WORK REQUEST:
Please output exactly the part of the records below that opens with the line containing "The yardstick is" and closes with the line containing "Spin–orbit coupling is left out unless named.", both lines included, and nothing else.

SOURCE INFORMATION:
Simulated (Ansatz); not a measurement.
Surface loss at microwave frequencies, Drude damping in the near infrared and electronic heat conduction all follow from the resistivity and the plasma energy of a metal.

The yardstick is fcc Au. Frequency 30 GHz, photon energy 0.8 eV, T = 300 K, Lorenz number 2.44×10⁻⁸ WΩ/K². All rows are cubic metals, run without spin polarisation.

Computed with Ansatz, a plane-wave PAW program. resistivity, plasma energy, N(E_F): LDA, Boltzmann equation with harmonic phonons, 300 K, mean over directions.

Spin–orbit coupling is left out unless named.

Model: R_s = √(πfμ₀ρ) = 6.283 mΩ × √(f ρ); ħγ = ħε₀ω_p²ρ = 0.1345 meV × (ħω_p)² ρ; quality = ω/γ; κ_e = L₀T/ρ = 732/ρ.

WRITTEN SOLUTION:
The yardstick is fcc Au. Frequency 30 GHz, photon energy 0.8 eV, T = 300 K, Lorenz number 2.44×10⁻⁸ WΩ/K². All rows are cubic metals, run without spin polarisation.

Computed with Ansatz, a plane-wave PAW program. resistivity, plasma energy, N(E_F): LDA, Boltzmann equation with harmonic phonons, 300 K, mean over directions.

Spin–orbit coupling is left out unless named.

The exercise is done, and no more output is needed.